Reproduce the records exactly, beginning with their first line and ending with the line that contains "Finite-difference elastic constants", and output nothing more.

· · · · · · ·

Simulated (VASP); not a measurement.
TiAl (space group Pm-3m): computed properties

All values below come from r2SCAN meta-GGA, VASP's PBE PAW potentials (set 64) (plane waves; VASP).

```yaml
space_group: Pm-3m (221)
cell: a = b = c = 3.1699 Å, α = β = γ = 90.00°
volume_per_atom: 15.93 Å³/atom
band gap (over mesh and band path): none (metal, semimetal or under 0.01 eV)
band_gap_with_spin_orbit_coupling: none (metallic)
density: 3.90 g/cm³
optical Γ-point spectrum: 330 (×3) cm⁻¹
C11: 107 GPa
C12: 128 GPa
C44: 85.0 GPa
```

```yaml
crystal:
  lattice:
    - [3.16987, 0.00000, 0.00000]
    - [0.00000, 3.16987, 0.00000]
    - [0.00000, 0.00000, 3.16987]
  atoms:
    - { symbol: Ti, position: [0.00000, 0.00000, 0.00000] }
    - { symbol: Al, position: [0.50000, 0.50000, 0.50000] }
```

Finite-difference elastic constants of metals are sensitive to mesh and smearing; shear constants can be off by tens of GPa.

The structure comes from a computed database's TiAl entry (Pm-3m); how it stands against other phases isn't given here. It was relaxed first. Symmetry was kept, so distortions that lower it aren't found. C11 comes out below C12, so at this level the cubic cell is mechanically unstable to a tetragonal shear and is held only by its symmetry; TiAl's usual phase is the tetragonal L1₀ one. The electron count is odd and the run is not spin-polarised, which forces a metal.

· · · · · · ·

### EXERCISE RESULT
Simulated (VASP); not a measurement.
TiAl (space group Pm-3m): computed properties

All values below come from r2SCAN meta-GGA, VASP's PBE PAW potentials (set 64) (plane waves; VASP).

```yaml
space_group: Pm-3m (221)
cell: a = b = c = 3.1699 Å, α = β = γ = 90.00°
volume_per_atom: 15.93 Å³/atom
band gap (over mesh and band path): none (metal, semimetal or under 0.01 eV)
band_gap_with_spin_orbit_coupling: none (metallic)
density: 3.90 g/cm³
optical Γ-point spectrum: 330 (×3) cm⁻¹
C11: 107 GPa
C12: 128 GPa
C44: 85.0 GPa
```

```yaml
crystal:
  lattice:
    - [3.16987, 0.00000, 0.00000]
    - [0.00000, 3.16987, 0.00000]
    - [0.00000, 0.00000, 3.16987]
  atoms:
    - { symbol: Ti, position: [0.00000, 0.00000, 0.00000] }
    - { symbol: Al, position: [0.50000, 0.50000, 0.50000] }
```

Finite-difference elastic constants of metals are sensitive to mesh and smearing; shear constants can be off by tens of GPa.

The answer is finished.